## WORK INSTRUCTION
Give the entries again in full. Nothing may be altered.

## STUDY MATERIAL
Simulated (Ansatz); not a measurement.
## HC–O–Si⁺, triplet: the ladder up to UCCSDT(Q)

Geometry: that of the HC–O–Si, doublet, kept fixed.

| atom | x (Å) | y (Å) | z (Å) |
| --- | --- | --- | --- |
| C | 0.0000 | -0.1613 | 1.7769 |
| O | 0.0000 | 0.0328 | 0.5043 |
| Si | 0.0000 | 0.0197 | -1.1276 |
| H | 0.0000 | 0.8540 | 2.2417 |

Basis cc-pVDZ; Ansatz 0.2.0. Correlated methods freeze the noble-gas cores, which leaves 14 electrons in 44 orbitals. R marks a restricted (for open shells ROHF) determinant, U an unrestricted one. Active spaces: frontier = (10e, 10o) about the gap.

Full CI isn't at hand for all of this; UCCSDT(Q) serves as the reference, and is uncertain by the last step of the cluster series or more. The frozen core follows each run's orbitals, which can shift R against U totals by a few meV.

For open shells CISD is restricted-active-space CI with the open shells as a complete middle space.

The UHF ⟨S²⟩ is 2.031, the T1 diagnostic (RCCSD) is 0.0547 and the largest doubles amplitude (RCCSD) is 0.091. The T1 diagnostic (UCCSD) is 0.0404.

## ANSWER AREA
Simulated (Ansatz); not a measurement.
## HC–O–Si⁺, triplet: the ladder up to UCCSDT(Q)

Geometry: that of the HC–O–Si, doublet, kept fixed.

| atom | x (Å) | y (Å) | z (Å) |
| --- | --- | --- | --- |
| C | 0.0000 | -0.1613 | 1.7769 |
| O | 0.0000 | 0.0328 | 0.5043 |
| Si | 0.0000 | 0.0197 | -1.1276 |
| H | 0.0000 | 0.8540 | 2.2417 |

Basis cc-pVDZ; Ansatz 0.2.0. Correlated methods freeze the noble-gas cores, which leaves 14 electrons in 44 orbitals. R marks a restricted (for open shells ROHF) determinant, U an unrestricted one. Active spaces: frontier = (10e, 10o) about the gap.

Full CI isn't at hand for all of this; UCCSDT(Q) serves as the reference, and is uncertain by the last step of the cluster series or more. The frozen core follows each run's orbitals, which can shift R against U totals by a few meV.

For open shells CISD is restricted-active-space CI with the open shells as a complete middle space.

The UHF ⟨S²⟩ is 2.031, the T1 diagnostic (RCCSD) is 0.0547 and the largest doubles amplitude (RCCSD) is 0.091. The T1 diagnostic (UCCSD) is 0.0404.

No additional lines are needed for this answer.